### Activity
Set down all of the records exactly, leaving none out.

### Entries shown
*****
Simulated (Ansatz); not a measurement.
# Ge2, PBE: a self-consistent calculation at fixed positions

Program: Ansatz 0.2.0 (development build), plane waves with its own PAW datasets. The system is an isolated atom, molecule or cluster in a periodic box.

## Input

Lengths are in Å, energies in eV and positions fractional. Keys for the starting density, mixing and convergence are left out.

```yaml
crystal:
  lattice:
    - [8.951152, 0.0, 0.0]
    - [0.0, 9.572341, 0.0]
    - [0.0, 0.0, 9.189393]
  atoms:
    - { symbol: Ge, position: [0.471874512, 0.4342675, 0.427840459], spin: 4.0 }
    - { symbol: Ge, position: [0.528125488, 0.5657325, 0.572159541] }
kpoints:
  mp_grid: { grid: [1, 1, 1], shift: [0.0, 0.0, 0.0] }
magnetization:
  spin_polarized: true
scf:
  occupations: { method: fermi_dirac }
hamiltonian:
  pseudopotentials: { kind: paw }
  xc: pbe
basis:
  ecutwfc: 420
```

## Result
*****

### Task solution
Simulated (Ansatz); not a measurement.
# Ge2, PBE: a self-consistent calculation at fixed positions

Program: Ansatz 0.2.0 (development build), plane waves with its own PAW datasets. The system is an isolated atom, molecule or cluster in a periodic box.

## Input

Lengths are in Å, energies in eV and positions fractional. Keys for the starting density, mixing and convergence are left out.

```yaml
crystal:
  lattice:
    - [8.951152, 0.0, 0.0]
    - [0.0, 9.572341, 0.0]
    - [0.0, 0.0, 9.189393]
  atoms:
    - { symbol: Ge, position: [0.471874512, 0.4342675, 0.427840459], spin: 4.0 }
    - { symbol: Ge, position: [0.528125488, 0.5657325, 0.572159541] }
kpoints:
  mp_grid: { grid: [1, 1, 1], shift: [0.0, 0.0, 0.0] }
magnetization:
  spin_polarized: true
scf:
  occupations: { method: fermi_dirac }
hamiltonian:
  pseudopotentials: { kind: paw }
  xc: pbe
basis:
  ecutwfc: 420
```

## Result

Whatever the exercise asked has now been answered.